---- Provided information

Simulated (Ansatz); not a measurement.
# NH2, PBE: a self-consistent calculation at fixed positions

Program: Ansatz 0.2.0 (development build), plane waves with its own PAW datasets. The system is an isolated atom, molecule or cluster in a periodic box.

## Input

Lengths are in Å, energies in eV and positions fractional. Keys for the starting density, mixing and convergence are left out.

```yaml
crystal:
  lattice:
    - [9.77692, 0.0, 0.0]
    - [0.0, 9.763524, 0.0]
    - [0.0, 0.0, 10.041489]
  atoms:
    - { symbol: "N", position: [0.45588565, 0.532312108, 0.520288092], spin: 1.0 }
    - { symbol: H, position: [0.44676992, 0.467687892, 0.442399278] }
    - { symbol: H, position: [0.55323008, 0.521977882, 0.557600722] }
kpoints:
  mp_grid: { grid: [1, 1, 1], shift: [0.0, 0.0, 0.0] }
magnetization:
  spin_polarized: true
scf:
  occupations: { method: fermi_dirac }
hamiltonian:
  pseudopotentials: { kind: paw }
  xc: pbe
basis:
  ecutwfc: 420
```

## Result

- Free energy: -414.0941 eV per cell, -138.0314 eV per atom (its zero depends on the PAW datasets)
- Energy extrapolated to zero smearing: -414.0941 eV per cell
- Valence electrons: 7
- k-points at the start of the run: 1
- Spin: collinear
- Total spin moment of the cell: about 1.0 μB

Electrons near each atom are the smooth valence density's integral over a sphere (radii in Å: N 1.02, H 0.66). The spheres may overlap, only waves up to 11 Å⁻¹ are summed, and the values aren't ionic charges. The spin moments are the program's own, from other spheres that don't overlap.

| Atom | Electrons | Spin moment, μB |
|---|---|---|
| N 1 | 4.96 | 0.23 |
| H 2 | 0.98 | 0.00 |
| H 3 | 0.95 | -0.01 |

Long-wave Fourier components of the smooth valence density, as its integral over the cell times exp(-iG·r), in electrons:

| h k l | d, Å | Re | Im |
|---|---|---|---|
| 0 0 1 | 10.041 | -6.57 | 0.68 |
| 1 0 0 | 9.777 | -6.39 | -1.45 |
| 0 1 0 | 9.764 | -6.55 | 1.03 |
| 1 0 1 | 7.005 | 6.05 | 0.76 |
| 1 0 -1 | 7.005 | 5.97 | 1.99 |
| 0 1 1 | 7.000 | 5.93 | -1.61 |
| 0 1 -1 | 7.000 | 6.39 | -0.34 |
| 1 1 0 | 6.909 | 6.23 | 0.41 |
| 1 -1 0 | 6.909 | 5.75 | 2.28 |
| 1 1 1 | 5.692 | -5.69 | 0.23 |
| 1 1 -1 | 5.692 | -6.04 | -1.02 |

--------

Restate the listing word for word, but only from its first line through the line with "-5.69 | 0.23 |", keeping both end lines.

Simulated (Ansatz); not a measurement.
# NH2, PBE: a self-consistent calculation at fixed positions

Program: Ansatz 0.2.0 (development build), plane waves with its own PAW datasets. The system is an isolated atom, molecule or cluster in a periodic box.

## Input

Lengths are in Å, energies in eV and positions fractional. Keys for the starting density, mixing and convergence are left out.

```yaml
crystal:
  lattice:
    - [9.77692, 0.0, 0.0]
    - [0.0, 9.763524, 0.0]
    - [0.0, 0.0, 10.041489]
  atoms:
    - { symbol: "N", position: [0.45588565, 0.532312108, 0.520288092], spin: 1.0 }
    - { symbol: H, position: [0.44676992, 0.467687892, 0.442399278] }
    - { symbol: H, position: [0.55323008, 0.521977882, 0.557600722] }
kpoints:
  mp_grid: { grid: [1, 1, 1], shift: [0.0, 0.0, 0.0] }
magnetization:
  spin_polarized: true
scf:
  occupations: { method: fermi_dirac }
hamiltonian:
  pseudopotentials: { kind: paw }
  xc: pbe
basis:
  ecutwfc: 420
```

## Result

- Free energy: -414.0941 eV per cell, -138.0314 eV per atom (its zero depends on the PAW datasets)
- Energy extrapolated to zero smearing: -414.0941 eV per cell
- Valence electrons: 7
- k-points at the start of the run: 1
- Spin: collinear
- Total spin moment of the cell: about 1.0 μB

Electrons near each atom are the smooth valence density's integral over a sphere (radii in Å: N 1.02, H 0.66). The spheres may overlap, only waves up to 11 Å⁻¹ are summed, and the values aren't ionic charges. The spin moments are the program's own, from other spheres that don't overlap.

| Atom | Electrons | Spin moment, μB |
|---|---|---|
| N 1 | 4.96 | 0.23 |
| H 2 | 0.98 | 0.00 |
| H 3 | 0.95 | -0.01 |

Long-wave Fourier components of the smooth valence density, as its integral over the cell times exp(-iG·r), in electrons:

| h k l | d, Å | Re | Im |
|---|---|---|---|
| 0 0 1 | 10.041 | -6.57 | 0.68 |
| 1 0 0 | 9.777 | -6.39 | -1.45 |
| 0 1 0 | 9.764 | -6.55 | 1.03 |
| 1 0 1 | 7.005 | 6.05 | 0.76 |
| 1 0 -1 | 7.005 | 5.97 | 1.99 |
| 0 1 1 | 7.000 | 5.93 | -1.61 |
| 0 1 -1 | 7.000 | 6.39 | -0.34 |
| 1 1 0 | 6.909 | 6.23 | 0.41 |
| 1 -1 0 | 6.909 | 5.75 | 2.28 |
| 1 1 1 | 5.692 | -5.69 | 0.23 |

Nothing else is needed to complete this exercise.